■ **Extracted data**
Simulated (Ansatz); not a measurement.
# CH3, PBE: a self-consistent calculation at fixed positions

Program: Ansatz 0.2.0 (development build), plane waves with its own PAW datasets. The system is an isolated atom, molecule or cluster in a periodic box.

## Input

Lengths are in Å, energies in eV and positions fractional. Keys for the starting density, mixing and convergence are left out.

■ **Work request**
Repeat every entry word for word.

■ **Response box**
Simulated (Ansatz); not a measurement.
# CH3, PBE: a self-consistent calculation at fixed positions

Program: Ansatz 0.2.0 (development build), plane waves with its own PAW datasets. The system is an isolated atom, molecule or cluster in a periodic box.

## Input

Lengths are in Å, energies in eV and positions fractional. Keys for the starting density, mixing and convergence are left out.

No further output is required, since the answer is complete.